An exact copy of the whole listing is required.

=== Section Start ===

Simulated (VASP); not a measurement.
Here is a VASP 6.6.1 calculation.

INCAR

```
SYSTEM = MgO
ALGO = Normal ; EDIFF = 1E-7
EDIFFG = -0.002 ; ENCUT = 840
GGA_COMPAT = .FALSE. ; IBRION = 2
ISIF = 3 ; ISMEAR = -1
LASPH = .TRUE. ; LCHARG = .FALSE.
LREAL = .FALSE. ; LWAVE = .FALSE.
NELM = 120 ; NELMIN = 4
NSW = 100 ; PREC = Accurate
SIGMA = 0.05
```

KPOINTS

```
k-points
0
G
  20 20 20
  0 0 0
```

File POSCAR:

=== Section End ===

Solution
Simulated (VASP); not a measurement.
Here is a VASP 6.6.1 calculation.

INCAR

```
SYSTEM = MgO
ALGO = Normal ; EDIFF = 1E-7
EDIFFG = -0.002 ; ENCUT = 840
GGA_COMPAT = .FALSE. ; IBRION = 2
ISIF = 3 ; ISMEAR = -1
LASPH = .TRUE. ; LCHARG = .FALSE.
LREAL = .FALSE. ; LWAVE = .FALSE.
NELM = 120 ; NELMIN = 4
NSW = 100 ; PREC = Accurate
SIGMA = 0.05
```

KPOINTS

```
k-points
0
G
  20 20 20
  0 0 0
```

File POSCAR:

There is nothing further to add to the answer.